=== Requirement ===
Stop after the line with "The cell is"; until then, please copy every line of the records word for word from the first.

=== Entries provided ===
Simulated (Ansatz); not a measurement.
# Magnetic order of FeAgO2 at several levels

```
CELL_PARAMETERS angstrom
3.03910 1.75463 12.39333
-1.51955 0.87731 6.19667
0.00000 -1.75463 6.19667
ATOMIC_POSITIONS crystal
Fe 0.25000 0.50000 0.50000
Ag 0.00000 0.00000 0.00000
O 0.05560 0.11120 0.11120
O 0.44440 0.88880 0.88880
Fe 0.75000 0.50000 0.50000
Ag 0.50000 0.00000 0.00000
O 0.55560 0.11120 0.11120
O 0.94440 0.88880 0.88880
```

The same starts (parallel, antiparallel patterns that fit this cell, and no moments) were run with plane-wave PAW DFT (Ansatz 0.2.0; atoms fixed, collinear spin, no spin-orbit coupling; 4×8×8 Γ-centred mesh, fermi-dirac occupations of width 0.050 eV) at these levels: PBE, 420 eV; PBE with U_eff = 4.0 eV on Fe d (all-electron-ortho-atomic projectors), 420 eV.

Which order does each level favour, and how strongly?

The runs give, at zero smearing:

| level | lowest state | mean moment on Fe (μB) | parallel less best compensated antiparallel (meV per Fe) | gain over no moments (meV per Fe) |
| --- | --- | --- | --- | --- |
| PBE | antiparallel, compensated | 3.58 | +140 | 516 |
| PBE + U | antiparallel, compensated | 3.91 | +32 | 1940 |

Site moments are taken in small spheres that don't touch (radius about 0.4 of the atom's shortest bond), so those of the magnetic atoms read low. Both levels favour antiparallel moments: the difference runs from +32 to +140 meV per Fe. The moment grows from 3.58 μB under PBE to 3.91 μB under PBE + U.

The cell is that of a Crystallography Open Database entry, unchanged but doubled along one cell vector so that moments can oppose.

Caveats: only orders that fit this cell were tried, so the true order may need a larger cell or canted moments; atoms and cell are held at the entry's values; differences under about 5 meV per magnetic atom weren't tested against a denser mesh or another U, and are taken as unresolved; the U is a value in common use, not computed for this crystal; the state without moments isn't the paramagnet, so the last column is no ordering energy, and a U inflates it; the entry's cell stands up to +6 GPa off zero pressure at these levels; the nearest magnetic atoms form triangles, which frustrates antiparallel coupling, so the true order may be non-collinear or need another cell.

=== Task answer ===
Simulated (Ansatz); not a measurement.
# Magnetic order of FeAgO2 at several levels

```
CELL_PARAMETERS angstrom
3.03910 1.75463 12.39333
-1.51955 0.87731 6.19667
0.00000 -1.75463 6.19667
ATOMIC_POSITIONS crystal
Fe 0.25000 0.50000 0.50000
Ag 0.00000 0.00000 0.00000
O 0.05560 0.11120 0.11120
O 0.44440 0.88880 0.88880
Fe 0.75000 0.50000 0.50000
Ag 0.50000 0.00000 0.00000
O 0.55560 0.11120 0.11120
O 0.94440 0.88880 0.88880
```

The same starts (parallel, antiparallel patterns that fit this cell, and no moments) were run with plane-wave PAW DFT (Ansatz 0.2.0; atoms fixed, collinear spin, no spin-orbit coupling; 4×8×8 Γ-centred mesh, fermi-dirac occupations of width 0.050 eV) at these levels: PBE, 420 eV; PBE with U_eff = 4.0 eV on Fe d (all-electron-ortho-atomic projectors), 420 eV.

Which order does each level favour, and how strongly?

The runs give, at zero smearing:

| level | lowest state | mean moment on Fe (μB) | parallel less best compensated antiparallel (meV per Fe) | gain over no moments (meV per Fe) |
| --- | --- | --- | --- | --- |
| PBE | antiparallel, compensated | 3.58 | +140 | 516 |
| PBE + U | antiparallel, compensated | 3.91 | +32 | 1940 |

Site moments are taken in small spheres that don't touch (radius about 0.4 of the atom's shortest bond), so those of the magnetic atoms read low. Both levels favour antiparallel moments: the difference runs from +32 to +140 meV per Fe. The moment grows from 3.58 μB under PBE to 3.91 μB under PBE + U.

The cell is that of a Crystallography Open Database entry, unchanged but doubled along one cell vector so that moments can oppose.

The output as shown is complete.